DATASET EXTRACT:
::::::::::

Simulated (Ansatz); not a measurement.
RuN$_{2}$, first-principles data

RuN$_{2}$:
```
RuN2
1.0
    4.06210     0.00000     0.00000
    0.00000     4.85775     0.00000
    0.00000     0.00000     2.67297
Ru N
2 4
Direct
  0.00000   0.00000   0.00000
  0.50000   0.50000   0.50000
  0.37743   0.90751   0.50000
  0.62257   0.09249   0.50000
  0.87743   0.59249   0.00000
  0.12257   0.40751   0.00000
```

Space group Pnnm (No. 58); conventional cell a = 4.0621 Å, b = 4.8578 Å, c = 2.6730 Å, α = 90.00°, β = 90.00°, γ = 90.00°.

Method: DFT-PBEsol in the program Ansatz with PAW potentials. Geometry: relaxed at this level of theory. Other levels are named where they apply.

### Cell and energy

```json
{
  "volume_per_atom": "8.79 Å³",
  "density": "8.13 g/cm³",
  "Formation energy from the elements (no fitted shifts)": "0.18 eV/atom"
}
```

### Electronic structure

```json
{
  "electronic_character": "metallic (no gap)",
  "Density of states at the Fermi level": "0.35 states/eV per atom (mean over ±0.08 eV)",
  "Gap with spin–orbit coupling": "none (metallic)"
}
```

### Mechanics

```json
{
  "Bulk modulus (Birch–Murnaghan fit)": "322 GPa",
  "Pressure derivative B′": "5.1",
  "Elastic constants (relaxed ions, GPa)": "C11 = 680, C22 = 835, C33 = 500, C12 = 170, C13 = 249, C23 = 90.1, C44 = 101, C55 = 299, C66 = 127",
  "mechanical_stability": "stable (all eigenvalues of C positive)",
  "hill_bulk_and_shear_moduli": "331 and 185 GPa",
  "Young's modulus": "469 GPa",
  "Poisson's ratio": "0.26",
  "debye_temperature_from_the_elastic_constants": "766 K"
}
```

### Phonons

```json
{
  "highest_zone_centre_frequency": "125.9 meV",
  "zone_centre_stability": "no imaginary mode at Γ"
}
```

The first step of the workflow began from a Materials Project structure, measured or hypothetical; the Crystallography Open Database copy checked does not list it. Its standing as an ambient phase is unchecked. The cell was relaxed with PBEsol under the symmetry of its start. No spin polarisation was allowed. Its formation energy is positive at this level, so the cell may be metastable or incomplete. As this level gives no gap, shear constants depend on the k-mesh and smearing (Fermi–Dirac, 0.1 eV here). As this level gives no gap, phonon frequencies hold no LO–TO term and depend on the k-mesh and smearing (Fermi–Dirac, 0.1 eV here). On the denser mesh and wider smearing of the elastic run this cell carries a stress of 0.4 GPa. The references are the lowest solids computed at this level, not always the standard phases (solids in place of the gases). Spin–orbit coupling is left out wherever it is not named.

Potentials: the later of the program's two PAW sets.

::::::::::

ACTION ITEM: Could you transcribe the entries above word for word, from the line with "### Phonons" down to the line with "The first step", keeping both?

ANSWER SPACE:
### Phonons

```json
{
  "highest_zone_centre_frequency": "125.9 meV",
  "zone_centre_stability": "no imaginary mode at Γ"
}
```

The first step of the workflow began from a Materials Project structure, measured or hypothetical; the Crystallography Open Database copy checked does not list it. Its standing as an ambient phase is unchecked. The cell was relaxed with PBEsol under the symmetry of its start. No spin polarisation was allowed. Its formation energy is positive at this level, so the cell may be metastable or incomplete. As this level gives no gap, shear constants depend on the k-mesh and smearing (Fermi–Dirac, 0.1 eV here). As this level gives no gap, phonon frequencies hold no LO–TO term and depend on the k-mesh and smearing (Fermi–Dirac, 0.1 eV here). On the denser mesh and wider smearing of the elastic run this cell carries a stress of 0.4 GPa. The references are the lowest solids computed at this level, not always the standard phases (solids in place of the gases). Spin–orbit coupling is left out wherever it is not named.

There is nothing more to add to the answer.